An exact, complete copy of the data is all that is needed.

Top of Record extracts
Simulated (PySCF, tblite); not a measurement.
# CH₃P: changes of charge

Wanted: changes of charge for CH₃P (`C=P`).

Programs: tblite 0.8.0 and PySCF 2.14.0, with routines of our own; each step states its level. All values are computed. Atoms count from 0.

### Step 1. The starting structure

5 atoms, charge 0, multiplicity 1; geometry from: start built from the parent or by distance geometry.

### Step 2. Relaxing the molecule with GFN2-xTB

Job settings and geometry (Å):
Bottom of Record extracts

Problem solution:
Simulated (PySCF, tblite); not a measurement.
# CH₃P: changes of charge

Wanted: changes of charge for CH₃P (`C=P`).

Programs: tblite 0.8.0 and PySCF 2.14.0, with routines of our own; each step states its level. All values are computed. Atoms count from 0.

### Step 1. The starting structure

5 atoms, charge 0, multiplicity 1; geometry from: start built from the parent or by distance geometry.

### Step 2. Relaxing the molecule with GFN2-xTB

Job settings and geometry (Å):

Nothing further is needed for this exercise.